WORK INSTRUCTION
Could you restate word for word every line of the records below, from the first one to the one holding "## (1) Set-up"?

[GIVEN ENTRIES — start]

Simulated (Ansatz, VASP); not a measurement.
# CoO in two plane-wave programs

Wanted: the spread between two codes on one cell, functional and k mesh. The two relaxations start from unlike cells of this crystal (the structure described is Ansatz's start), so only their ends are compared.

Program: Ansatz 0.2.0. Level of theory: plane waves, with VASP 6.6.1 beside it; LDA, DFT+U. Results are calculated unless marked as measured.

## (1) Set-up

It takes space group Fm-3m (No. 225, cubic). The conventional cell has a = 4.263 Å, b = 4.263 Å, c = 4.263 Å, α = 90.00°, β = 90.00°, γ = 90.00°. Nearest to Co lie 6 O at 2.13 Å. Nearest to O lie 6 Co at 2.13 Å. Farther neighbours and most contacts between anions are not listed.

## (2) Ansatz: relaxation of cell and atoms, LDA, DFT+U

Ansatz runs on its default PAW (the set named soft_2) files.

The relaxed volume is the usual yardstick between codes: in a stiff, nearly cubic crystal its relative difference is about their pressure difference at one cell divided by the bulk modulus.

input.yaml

[GIVEN ENTRIES — finish]

EXPECTED ANSWER
Simulated (Ansatz, VASP); not a measurement.
# CoO in two plane-wave programs

Wanted: the spread between two codes on one cell, functional and k mesh. The two relaxations start from unlike cells of this crystal (the structure described is Ansatz's start), so only their ends are compared.

Program: Ansatz 0.2.0. Level of theory: plane waves, with VASP 6.6.1 beside it; LDA, DFT+U. Results are calculated unless marked as measured.

## (1) Set-up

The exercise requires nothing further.